**Data extract**
--- START ---

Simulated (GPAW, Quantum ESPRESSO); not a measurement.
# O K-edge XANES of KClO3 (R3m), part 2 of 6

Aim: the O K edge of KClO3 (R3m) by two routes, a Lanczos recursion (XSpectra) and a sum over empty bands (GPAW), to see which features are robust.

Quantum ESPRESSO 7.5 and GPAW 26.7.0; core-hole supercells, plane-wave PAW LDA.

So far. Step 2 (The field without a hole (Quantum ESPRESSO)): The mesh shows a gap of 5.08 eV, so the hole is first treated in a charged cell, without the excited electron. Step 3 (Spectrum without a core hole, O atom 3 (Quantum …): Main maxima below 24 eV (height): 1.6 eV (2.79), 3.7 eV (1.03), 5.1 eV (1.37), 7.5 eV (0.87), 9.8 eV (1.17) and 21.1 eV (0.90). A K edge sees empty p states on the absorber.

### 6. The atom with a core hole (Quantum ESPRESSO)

--- END ---

**Work task**
Set the entries down again precisely as they were given.

**Your response**
Simulated (GPAW, Quantum ESPRESSO); not a measurement.
# O K-edge XANES of KClO3 (R3m), part 2 of 6

Aim: the O K edge of KClO3 (R3m) by two routes, a Lanczos recursion (XSpectra) and a sum over empty bands (GPAW), to see which features are robust.

Quantum ESPRESSO 7.5 and GPAW 26.7.0; core-hole supercells, plane-wave PAW LDA.

So far. Step 2 (The field without a hole (Quantum ESPRESSO)): The mesh shows a gap of 5.08 eV, so the hole is first treated in a charged cell, without the excited electron. Step 3 (Spectrum without a core hole, O atom 3 (Quantum …): Main maxima below 24 eV (height): 1.6 eV (2.79), 3.7 eV (1.03), 5.1 eV (1.37), 7.5 eV (0.87), 9.8 eV (1.17) and 21.1 eV (0.90). A K edge sees empty p states on the absorber.

### 6. The atom with a core hole (Quantum ESPRESSO)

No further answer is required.